** Information given **
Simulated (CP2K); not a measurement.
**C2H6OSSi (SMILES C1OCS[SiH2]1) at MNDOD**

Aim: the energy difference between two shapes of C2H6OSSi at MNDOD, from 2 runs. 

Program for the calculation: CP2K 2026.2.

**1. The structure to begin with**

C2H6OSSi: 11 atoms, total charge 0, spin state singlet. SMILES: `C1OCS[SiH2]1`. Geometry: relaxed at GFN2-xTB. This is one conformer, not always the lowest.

** Brief **
When answering, write out each of the lines above exactly as given.

** Exercise result **
Simulated (CP2K); not a measurement.
**C2H6OSSi (SMILES C1OCS[SiH2]1) at MNDOD**

Aim: the energy difference between two shapes of C2H6OSSi at MNDOD, from 2 runs. 

Program for the calculation: CP2K 2026.2.

**1. The structure to begin with**

C2H6OSSi: 11 atoms, total charge 0, spin state singlet. SMILES: `C1OCS[SiH2]1`. Geometry: relaxed at GFN2-xTB. This is one conformer, not always the lowest.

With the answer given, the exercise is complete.